• **Information provided**:
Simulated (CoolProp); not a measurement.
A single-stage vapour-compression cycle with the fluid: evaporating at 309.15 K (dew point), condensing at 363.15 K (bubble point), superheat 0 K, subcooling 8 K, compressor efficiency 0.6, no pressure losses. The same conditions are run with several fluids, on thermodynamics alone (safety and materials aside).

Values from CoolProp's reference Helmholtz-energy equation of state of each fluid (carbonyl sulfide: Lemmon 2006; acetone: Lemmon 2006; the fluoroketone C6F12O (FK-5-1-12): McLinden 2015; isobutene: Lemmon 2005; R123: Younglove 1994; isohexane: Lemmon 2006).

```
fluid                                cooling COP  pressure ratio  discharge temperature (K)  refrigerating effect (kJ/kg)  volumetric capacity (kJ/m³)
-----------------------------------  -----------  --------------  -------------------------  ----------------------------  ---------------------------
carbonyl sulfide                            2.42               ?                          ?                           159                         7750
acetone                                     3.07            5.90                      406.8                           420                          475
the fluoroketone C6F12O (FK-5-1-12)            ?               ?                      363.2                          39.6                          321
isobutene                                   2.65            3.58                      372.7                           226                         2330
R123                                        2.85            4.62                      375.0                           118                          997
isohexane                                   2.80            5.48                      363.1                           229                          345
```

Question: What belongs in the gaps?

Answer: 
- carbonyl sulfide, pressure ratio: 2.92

• **Work instruction**: An exact repeat of all the records is required.

• **Solution**:
Simulated (CoolProp); not a measurement.
A single-stage vapour-compression cycle with the fluid: evaporating at 309.15 K (dew point), condensing at 363.15 K (bubble point), superheat 0 K, subcooling 8 K, compressor efficiency 0.6, no pressure losses. The same conditions are run with several fluids, on thermodynamics alone (safety and materials aside).

Values from CoolProp's reference Helmholtz-energy equation of state of each fluid (carbonyl sulfide: Lemmon 2006; acetone: Lemmon 2006; the fluoroketone C6F12O (FK-5-1-12): McLinden 2015; isobutene: Lemmon 2005; R123: Younglove 1994; isohexane: Lemmon 2006).

```
fluid                                cooling COP  pressure ratio  discharge temperature (K)  refrigerating effect (kJ/kg)  volumetric capacity (kJ/m³)
-----------------------------------  -----------  --------------  -------------------------  ----------------------------  ---------------------------
carbonyl sulfide                            2.42               ?                          ?                           159                         7750
acetone                                     3.07            5.90                      406.8                           420                          475
the fluoroketone C6F12O (FK-5-1-12)            ?               ?                      363.2                          39.6                          321
isobutene                                   2.65            3.58                      372.7                           226                         2330
R123                                        2.85            4.62                      375.0                           118                          997
isohexane                                   2.80            5.48                      363.1                           229                          345
```

Question: What belongs in the gaps?

Answer: 
- carbonyl sulfide, pressure ratio: 2.92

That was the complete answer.